---*---
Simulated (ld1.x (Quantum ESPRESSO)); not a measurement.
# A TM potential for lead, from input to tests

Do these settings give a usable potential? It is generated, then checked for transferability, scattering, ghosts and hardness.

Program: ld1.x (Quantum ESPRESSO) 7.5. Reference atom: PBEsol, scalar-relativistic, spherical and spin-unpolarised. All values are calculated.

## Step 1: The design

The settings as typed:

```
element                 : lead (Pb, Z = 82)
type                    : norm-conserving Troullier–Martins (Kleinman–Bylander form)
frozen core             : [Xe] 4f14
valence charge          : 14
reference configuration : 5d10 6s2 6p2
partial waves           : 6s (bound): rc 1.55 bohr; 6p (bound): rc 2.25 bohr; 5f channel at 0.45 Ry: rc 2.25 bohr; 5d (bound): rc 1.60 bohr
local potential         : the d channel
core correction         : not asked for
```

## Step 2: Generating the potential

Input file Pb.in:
---*---

Copy out the entries exactly. Begin at the first line and end with the line that has "## Step 2: Generating the potential".

▶ RESPONSE BOX:
Simulated (ld1.x (Quantum ESPRESSO)); not a measurement.
# A TM potential for lead, from input to tests

Do these settings give a usable potential? It is generated, then checked for transferability, scattering, ghosts and hardness.

Program: ld1.x (Quantum ESPRESSO) 7.5. Reference atom: PBEsol, scalar-relativistic, spherical and spin-unpolarised. All values are calculated.

## Step 1: The design

The settings as typed:

```
element                 : lead (Pb, Z = 82)
type                    : norm-conserving Troullier–Martins (Kleinman–Bylander form)
frozen core             : [Xe] 4f14
valence charge          : 14
reference configuration : 5d10 6s2 6p2
partial waves           : 6s (bound): rc 1.55 bohr; 6p (bound): rc 2.25 bohr; 5f channel at 0.45 Ry: rc 2.25 bohr; 5d (bound): rc 1.60 bohr
local potential         : the d channel
core correction         : not asked for
```

## Step 2: Generating the potential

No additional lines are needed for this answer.